═════ Provided information

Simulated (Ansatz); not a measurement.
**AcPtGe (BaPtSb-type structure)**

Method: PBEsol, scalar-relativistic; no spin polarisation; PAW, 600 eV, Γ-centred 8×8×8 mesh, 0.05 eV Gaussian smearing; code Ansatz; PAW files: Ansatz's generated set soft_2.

══════════

### Work task
Please print out every entry again, exactly as it reads.

### Reply
Simulated (Ansatz); not a measurement.
**AcPtGe (BaPtSb-type structure)**

Method: PBEsol, scalar-relativistic; no spin polarisation; PAW, 600 eV, Γ-centred 8×8×8 mesh, 0.05 eV Gaussian smearing; code Ansatz; PAW files: Ansatz's generated set soft_2.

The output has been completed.